- ASSIGNMENT:
Please restate the data exactly, from the first line to the last.

- DATA EXTRACT:
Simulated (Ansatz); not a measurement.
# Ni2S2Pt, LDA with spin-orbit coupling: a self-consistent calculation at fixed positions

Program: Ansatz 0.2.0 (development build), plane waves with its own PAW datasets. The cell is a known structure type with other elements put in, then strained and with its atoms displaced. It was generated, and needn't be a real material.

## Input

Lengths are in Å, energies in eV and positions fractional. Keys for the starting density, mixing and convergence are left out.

- TASK RESPONSE:
Simulated (Ansatz); not a measurement.
# Ni2S2Pt, LDA with spin-orbit coupling: a self-consistent calculation at fixed positions

Program: Ansatz 0.2.0 (development build), plane waves with its own PAW datasets. The cell is a known structure type with other elements put in, then strained and with its atoms displaced. It was generated, and needn't be a real material.

## Input

Lengths are in Å, energies in eV and positions fractional. Keys for the starting density, mixing and convergence are left out.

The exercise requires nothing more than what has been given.